== DATA SECTION ==
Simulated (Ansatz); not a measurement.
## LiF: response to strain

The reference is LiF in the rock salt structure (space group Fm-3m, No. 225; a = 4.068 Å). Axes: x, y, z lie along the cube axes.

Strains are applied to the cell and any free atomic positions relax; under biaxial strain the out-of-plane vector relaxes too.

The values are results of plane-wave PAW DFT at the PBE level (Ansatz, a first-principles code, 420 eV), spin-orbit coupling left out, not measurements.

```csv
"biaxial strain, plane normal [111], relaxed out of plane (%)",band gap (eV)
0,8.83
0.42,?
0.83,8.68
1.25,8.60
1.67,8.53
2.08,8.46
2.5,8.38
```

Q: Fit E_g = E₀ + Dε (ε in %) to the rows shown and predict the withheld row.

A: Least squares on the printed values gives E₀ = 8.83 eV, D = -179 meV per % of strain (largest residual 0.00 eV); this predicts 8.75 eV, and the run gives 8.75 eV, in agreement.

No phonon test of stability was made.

== WORK REQUEST ==
In the entries above, find the line with "The values are" and the line with "A: Least squares", then restate word for word both of them and every line between, with nothing more.

== ANSWER BOX ==
The values are results of plane-wave PAW DFT at the PBE level (Ansatz, a first-principles code, 420 eV), spin-orbit coupling left out, not measurements.

```csv
"biaxial strain, plane normal [111], relaxed out of plane (%)",band gap (eV)
0,8.83
0.42,?
0.83,8.68
1.25,8.60
1.67,8.53
2.08,8.46
2.5,8.38
```

Q: Fit E_g = E₀ + Dε (ε in %) to the rows shown and predict the withheld row.

A: Least squares on the printed values gives E₀ = 8.83 eV, D = -179 meV per % of strain (largest residual 0.00 eV); this predicts 8.75 eV, and the run gives 8.75 eV, in agreement.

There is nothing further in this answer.